- _Entries shown_:
=== Begin Enclosure ===
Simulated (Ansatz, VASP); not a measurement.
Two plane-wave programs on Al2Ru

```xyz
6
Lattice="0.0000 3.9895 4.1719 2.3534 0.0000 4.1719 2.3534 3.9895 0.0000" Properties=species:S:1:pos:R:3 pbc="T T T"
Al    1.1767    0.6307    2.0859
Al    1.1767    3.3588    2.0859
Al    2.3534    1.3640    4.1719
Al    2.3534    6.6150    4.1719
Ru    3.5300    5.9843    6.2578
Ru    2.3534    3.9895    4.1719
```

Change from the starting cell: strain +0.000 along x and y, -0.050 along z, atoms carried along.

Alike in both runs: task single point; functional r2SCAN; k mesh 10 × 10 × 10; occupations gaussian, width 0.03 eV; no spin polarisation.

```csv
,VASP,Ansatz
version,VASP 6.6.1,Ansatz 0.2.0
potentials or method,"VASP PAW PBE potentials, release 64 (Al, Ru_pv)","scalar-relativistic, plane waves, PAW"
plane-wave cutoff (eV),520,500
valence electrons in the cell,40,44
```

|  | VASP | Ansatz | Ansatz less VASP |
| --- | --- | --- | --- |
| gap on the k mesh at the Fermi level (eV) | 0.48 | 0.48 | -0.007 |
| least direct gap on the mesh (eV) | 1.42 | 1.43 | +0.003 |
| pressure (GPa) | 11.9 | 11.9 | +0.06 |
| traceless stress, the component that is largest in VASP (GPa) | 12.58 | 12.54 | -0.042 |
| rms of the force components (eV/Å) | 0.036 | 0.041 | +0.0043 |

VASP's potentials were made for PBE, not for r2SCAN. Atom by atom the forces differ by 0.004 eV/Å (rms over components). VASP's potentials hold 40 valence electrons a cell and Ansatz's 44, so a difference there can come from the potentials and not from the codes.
=== End Enclosure ===

- _Action item_: Up to and including the line with "0.041 | +0.0043 |", print every line of the records from the start.

- _Answer space_:
Simulated (Ansatz, VASP); not a measurement.
Two plane-wave programs on Al2Ru

```xyz
6
Lattice="0.0000 3.9895 4.1719 2.3534 0.0000 4.1719 2.3534 3.9895 0.0000" Properties=species:S:1:pos:R:3 pbc="T T T"
Al    1.1767    0.6307    2.0859
Al    1.1767    3.3588    2.0859
Al    2.3534    1.3640    4.1719
Al    2.3534    6.6150    4.1719
Ru    3.5300    5.9843    6.2578
Ru    2.3534    3.9895    4.1719
```

Change from the starting cell: strain +0.000 along x and y, -0.050 along z, atoms carried along.

Alike in both runs: task single point; functional r2SCAN; k mesh 10 × 10 × 10; occupations gaussian, width 0.03 eV; no spin polarisation.

```csv
,VASP,Ansatz
version,VASP 6.6.1,Ansatz 0.2.0
potentials or method,"VASP PAW PBE potentials, release 64 (Al, Ru_pv)","scalar-relativistic, plane waves, PAW"
plane-wave cutoff (eV),520,500
valence electrons in the cell,40,44
```

|  | VASP | Ansatz | Ansatz less VASP |
| --- | --- | --- | --- |
| gap on the k mesh at the Fermi level (eV) | 0.48 | 0.48 | -0.007 |
| least direct gap on the mesh (eV) | 1.42 | 1.43 | +0.003 |
| pressure (GPa) | 11.9 | 11.9 | +0.06 |
| traceless stress, the component that is largest in VASP (GPa) | 12.58 | 12.54 | -0.042 |
| rms of the force components (eV/Å) | 0.036 | 0.041 | +0.0043 |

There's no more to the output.